Segment Start: DATASET ENTRIES

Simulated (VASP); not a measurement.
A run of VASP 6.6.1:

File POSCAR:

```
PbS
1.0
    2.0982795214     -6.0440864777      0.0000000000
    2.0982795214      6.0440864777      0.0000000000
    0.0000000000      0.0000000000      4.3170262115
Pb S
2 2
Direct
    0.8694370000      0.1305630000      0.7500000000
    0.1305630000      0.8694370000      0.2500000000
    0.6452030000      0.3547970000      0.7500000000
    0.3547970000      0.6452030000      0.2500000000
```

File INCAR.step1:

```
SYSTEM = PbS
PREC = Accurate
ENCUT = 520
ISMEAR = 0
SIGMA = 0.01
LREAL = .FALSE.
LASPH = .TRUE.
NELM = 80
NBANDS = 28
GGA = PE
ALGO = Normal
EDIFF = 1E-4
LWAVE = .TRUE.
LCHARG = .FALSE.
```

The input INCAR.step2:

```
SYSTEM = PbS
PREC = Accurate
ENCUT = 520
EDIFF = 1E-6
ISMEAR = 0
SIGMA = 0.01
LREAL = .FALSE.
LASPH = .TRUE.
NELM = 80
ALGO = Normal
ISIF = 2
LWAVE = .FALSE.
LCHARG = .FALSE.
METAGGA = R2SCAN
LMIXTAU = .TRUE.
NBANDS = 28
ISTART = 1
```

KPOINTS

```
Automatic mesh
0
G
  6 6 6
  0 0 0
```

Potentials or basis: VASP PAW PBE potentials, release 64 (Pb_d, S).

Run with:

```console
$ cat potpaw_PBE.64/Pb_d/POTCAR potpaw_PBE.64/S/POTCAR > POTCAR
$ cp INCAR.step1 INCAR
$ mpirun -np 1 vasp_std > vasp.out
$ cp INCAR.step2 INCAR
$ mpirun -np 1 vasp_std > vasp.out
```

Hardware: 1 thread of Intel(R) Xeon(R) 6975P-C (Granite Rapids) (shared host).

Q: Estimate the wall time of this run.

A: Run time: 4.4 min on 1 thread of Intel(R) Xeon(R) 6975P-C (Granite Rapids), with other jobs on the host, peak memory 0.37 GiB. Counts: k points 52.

Segment End: DATASET ENTRIES

> _WORK ITEM_
All lines from the opening of the material through the line that contains "Q: Estimate the wall time of this run." are to be printed exactly, with no others.

> _RESPONSE AREA_
Simulated (VASP); not a measurement.
A run of VASP 6.6.1:

File POSCAR:

```
PbS
1.0
    2.0982795214     -6.0440864777      0.0000000000
    2.0982795214      6.0440864777      0.0000000000
    0.0000000000      0.0000000000      4.3170262115
Pb S
2 2
Direct
    0.8694370000      0.1305630000      0.7500000000
    0.1305630000      0.8694370000      0.2500000000
    0.6452030000      0.3547970000      0.7500000000
    0.3547970000      0.6452030000      0.2500000000
```

File INCAR.step1:

```
SYSTEM = PbS
PREC = Accurate
ENCUT = 520
ISMEAR = 0
SIGMA = 0.01
LREAL = .FALSE.
LASPH = .TRUE.
NELM = 80
NBANDS = 28
GGA = PE
ALGO = Normal
EDIFF = 1E-4
LWAVE = .TRUE.
LCHARG = .FALSE.
```

The input INCAR.step2:

```
SYSTEM = PbS
PREC = Accurate
ENCUT = 520
EDIFF = 1E-6
ISMEAR = 0
SIGMA = 0.01
LREAL = .FALSE.
LASPH = .TRUE.
NELM = 80
ALGO = Normal
ISIF = 2
LWAVE = .FALSE.
LCHARG = .FALSE.
METAGGA = R2SCAN
LMIXTAU = .TRUE.
NBANDS = 28
ISTART = 1
```

KPOINTS

```
Automatic mesh
0
G
  6 6 6
  0 0 0
```

Potentials or basis: VASP PAW PBE potentials, release 64 (Pb_d, S).

Run with:

```console
$ cat potpaw_PBE.64/Pb_d/POTCAR potpaw_PBE.64/S/POTCAR > POTCAR
$ cp INCAR.step1 INCAR
$ mpirun -np 1 vasp_std > vasp.out
$ cp INCAR.step2 INCAR
$ mpirun -np 1 vasp_std > vasp.out
```

Hardware: 1 thread of Intel(R) Xeon(R) 6975P-C (Granite Rapids) (shared host).

Q: Estimate the wall time of this run.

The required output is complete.